Work task: Give again, exactly as written, each line of the material below starting at the line that contains "One change: A, InBH₃F" and ending at the line that contains "HOMO and LUMO?". Both ends count, and no other line does.

━━━━

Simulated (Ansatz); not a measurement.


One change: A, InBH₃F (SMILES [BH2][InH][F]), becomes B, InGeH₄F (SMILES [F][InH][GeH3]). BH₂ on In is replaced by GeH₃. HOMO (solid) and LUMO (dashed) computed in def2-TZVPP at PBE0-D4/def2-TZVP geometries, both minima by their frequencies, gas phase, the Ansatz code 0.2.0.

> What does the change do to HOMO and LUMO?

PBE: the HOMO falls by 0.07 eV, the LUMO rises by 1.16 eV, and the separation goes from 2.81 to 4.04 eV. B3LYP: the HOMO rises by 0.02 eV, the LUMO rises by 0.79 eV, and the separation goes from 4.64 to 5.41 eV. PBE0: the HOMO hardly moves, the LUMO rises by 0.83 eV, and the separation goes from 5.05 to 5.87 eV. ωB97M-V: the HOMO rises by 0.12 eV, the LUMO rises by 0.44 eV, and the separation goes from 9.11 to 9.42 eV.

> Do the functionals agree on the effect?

━━━━

Task output:
One change: A, InBH₃F (SMILES [BH2][InH][F]), becomes B, InGeH₄F (SMILES [F][InH][GeH3]). BH₂ on In is replaced by GeH₃. HOMO (solid) and LUMO (dashed) computed in def2-TZVPP at PBE0-D4/def2-TZVP geometries, both minima by their frequencies, gas phase, the Ansatz code 0.2.0.

> What does the change do to HOMO and LUMO?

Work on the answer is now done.